○ ○ ○ ○ ○

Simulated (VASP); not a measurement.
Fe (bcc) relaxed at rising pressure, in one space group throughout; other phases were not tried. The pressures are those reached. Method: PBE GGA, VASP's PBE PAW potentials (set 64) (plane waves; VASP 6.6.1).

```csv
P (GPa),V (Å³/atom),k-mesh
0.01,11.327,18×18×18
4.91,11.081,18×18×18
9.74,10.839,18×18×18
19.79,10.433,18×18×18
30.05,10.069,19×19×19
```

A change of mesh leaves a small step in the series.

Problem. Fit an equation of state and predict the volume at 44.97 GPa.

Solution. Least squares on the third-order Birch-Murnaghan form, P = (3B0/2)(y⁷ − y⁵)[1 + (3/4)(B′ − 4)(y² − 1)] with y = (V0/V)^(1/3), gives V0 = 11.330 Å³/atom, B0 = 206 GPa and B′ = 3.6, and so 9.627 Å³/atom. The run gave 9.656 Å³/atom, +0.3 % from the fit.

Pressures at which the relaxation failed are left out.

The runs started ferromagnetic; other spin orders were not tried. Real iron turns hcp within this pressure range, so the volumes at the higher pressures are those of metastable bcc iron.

○ ○ ○ ○ ○

* [REQUIREMENT] Copy out only the lines running from the beginning of the data to the line with "Pressures at which", both ends included.

* [RESULT]
Simulated (VASP); not a measurement.
Fe (bcc) relaxed at rising pressure, in one space group throughout; other phases were not tried. The pressures are those reached. Method: PBE GGA, VASP's PBE PAW potentials (set 64) (plane waves; VASP 6.6.1).

```csv
P (GPa),V (Å³/atom),k-mesh
0.01,11.327,18×18×18
4.91,11.081,18×18×18
9.74,10.839,18×18×18
19.79,10.433,18×18×18
30.05,10.069,19×19×19
```

A change of mesh leaves a small step in the series.

Problem. Fit an equation of state and predict the volume at 44.97 GPa.

Solution. Least squares on the third-order Birch-Murnaghan form, P = (3B0/2)(y⁷ − y⁵)[1 + (3/4)(B′ − 4)(y² − 1)] with y = (V0/V)^(1/3), gives V0 = 11.330 Å³/atom, B0 = 206 GPa and B′ = 3.6, and so 9.627 Å³/atom. The run gave 9.656 Å³/atom, +0.3 % from the fit.

Pressures at which the relaxation failed are left out.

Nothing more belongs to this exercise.